Assigned task: Once the line containing "The start was" is found in the entries below, restate it and each following line word for word, stopping after the line containing "18.7 | -2.6 |".

Data supplied:
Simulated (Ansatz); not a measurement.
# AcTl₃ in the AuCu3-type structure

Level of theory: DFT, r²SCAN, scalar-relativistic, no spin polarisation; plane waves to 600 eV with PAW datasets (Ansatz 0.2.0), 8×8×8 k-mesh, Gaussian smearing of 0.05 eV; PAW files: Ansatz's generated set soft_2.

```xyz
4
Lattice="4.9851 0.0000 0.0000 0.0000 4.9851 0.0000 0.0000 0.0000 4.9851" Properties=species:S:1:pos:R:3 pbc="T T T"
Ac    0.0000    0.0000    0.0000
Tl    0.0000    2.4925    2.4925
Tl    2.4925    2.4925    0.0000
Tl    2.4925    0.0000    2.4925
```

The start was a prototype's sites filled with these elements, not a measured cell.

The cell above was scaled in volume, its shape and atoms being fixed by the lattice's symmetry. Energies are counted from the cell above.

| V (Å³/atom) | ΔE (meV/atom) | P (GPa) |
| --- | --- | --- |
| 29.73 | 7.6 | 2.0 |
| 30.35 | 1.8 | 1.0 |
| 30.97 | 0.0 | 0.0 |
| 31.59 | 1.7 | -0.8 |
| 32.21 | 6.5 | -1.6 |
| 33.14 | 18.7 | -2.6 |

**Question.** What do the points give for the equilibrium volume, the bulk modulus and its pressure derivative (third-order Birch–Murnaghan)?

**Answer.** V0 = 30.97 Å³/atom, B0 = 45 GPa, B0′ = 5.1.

Solution:
The start was a prototype's sites filled with these elements, not a measured cell.

The cell above was scaled in volume, its shape and atoms being fixed by the lattice's symmetry. Energies are counted from the cell above.

| V (Å³/atom) | ΔE (meV/atom) | P (GPa) |
| --- | --- | --- |
| 29.73 | 7.6 | 2.0 |
| 30.35 | 1.8 | 1.0 |
| 30.97 | 0.0 | 0.0 |
| 31.59 | 1.7 | -0.8 |
| 32.21 | 6.5 | -1.6 |
| 33.14 | 18.7 | -2.6 |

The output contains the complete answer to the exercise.